***** EXTRACTED MATERIAL *****

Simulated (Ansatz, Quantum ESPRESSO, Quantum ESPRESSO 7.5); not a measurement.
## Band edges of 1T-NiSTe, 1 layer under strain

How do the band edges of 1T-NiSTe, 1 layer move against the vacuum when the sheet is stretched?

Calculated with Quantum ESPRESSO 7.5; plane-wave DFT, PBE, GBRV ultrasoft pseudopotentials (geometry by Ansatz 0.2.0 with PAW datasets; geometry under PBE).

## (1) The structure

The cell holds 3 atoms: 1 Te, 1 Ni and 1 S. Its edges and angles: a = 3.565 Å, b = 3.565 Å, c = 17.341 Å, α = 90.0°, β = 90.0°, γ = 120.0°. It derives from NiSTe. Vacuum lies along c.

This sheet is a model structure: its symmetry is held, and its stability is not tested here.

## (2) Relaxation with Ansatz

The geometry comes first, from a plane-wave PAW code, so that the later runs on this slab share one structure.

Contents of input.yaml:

*****

WORK TASK ::
Would you restate the whole listing word for word?

REPLY ::
Simulated (Ansatz, Quantum ESPRESSO, Quantum ESPRESSO 7.5); not a measurement.
## Band edges of 1T-NiSTe, 1 layer under strain

How do the band edges of 1T-NiSTe, 1 layer move against the vacuum when the sheet is stretched?

Calculated with Quantum ESPRESSO 7.5; plane-wave DFT, PBE, GBRV ultrasoft pseudopotentials (geometry by Ansatz 0.2.0 with PAW datasets; geometry under PBE).

## (1) The structure

The cell holds 3 atoms: 1 Te, 1 Ni and 1 S. Its edges and angles: a = 3.565 Å, b = 3.565 Å, c = 17.341 Å, α = 90.0°, β = 90.0°, γ = 120.0°. It derives from NiSTe. Vacuum lies along c.

This sheet is a model structure: its symmetry is held, and its stability is not tested here.

## (2) Relaxation with Ansatz

The geometry comes first, from a plane-wave PAW code, so that the later runs on this slab share one structure.

Contents of input.yaml:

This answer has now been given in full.